Action item: Reproduce exactly the lines below, from the first through the one containing "The job: settings", and nothing more.

===== Input data =====
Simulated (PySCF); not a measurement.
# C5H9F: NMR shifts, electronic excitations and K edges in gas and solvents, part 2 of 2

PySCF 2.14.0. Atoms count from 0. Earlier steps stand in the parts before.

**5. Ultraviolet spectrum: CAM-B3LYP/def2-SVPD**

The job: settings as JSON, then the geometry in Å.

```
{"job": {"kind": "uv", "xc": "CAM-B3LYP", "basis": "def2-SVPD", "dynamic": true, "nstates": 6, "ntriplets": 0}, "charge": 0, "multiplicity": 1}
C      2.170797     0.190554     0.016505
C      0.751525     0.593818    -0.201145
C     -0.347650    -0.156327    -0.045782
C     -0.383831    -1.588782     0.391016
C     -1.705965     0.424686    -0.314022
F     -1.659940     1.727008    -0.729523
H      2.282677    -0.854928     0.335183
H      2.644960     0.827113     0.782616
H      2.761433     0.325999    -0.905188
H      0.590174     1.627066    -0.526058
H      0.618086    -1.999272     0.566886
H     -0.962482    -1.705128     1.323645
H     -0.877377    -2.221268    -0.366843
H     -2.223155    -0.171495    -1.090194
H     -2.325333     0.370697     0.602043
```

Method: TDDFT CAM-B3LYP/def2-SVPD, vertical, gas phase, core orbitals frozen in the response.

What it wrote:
=====

Answer area:
Simulated (PySCF); not a measurement.
# C5H9F: NMR shifts, electronic excitations and K edges in gas and solvents, part 2 of 2

PySCF 2.14.0. Atoms count from 0. Earlier steps stand in the parts before.

**5. Ultraviolet spectrum: CAM-B3LYP/def2-SVPD**

The job: settings as JSON, then the geometry in Å.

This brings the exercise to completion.